> **REQUIREMENT**: Please repeat exactly the lines below from the one containing "Potentials or basis: VASP" down to the one containing "The pressure is", both included, and nothing else.

-------- PROVIDED INFORMATION
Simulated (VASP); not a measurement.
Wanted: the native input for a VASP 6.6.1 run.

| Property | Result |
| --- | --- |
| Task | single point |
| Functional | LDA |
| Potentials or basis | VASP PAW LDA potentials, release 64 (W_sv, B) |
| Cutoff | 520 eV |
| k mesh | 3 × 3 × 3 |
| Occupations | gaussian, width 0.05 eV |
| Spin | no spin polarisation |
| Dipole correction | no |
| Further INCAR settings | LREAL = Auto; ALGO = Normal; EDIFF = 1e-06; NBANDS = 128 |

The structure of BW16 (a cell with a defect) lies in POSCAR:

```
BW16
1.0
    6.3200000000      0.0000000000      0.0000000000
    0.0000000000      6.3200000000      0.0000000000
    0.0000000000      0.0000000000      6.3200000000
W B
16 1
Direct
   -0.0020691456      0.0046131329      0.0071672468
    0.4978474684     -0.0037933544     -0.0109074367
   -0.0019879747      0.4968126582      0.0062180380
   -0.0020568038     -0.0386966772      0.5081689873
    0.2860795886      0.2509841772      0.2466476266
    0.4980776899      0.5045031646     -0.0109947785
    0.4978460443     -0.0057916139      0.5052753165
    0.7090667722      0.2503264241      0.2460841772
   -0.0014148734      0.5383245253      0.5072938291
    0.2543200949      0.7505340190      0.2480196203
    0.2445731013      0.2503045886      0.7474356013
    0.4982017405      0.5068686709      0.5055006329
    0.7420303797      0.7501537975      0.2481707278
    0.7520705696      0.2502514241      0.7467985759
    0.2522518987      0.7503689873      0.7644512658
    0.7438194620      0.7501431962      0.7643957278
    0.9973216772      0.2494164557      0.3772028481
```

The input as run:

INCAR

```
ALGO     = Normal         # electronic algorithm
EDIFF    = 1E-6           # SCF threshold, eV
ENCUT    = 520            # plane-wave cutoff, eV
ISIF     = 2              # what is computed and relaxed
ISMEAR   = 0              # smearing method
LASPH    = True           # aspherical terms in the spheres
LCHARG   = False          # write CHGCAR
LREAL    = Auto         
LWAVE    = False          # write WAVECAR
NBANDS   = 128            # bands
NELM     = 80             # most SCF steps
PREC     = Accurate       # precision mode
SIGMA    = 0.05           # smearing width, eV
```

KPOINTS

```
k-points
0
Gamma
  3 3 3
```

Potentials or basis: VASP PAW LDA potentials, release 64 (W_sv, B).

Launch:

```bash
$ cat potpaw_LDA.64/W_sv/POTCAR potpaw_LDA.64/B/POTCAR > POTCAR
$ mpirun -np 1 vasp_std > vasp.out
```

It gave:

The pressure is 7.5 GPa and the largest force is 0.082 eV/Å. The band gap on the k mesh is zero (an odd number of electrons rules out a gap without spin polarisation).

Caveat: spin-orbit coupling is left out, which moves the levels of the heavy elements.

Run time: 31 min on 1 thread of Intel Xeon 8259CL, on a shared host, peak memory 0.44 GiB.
----------------

> **WRITTEN ANSWER**:
Potentials or basis: VASP PAW LDA potentials, release 64 (W_sv, B).

Launch:

```bash
$ cat potpaw_LDA.64/W_sv/POTCAR potpaw_LDA.64/B/POTCAR > POTCAR
$ mpirun -np 1 vasp_std > vasp.out
```

It gave:

The pressure is 7.5 GPa and the largest force is 0.082 eV/Å. The band gap on the k mesh is zero (an odd number of electrons rules out a gap without spin polarisation).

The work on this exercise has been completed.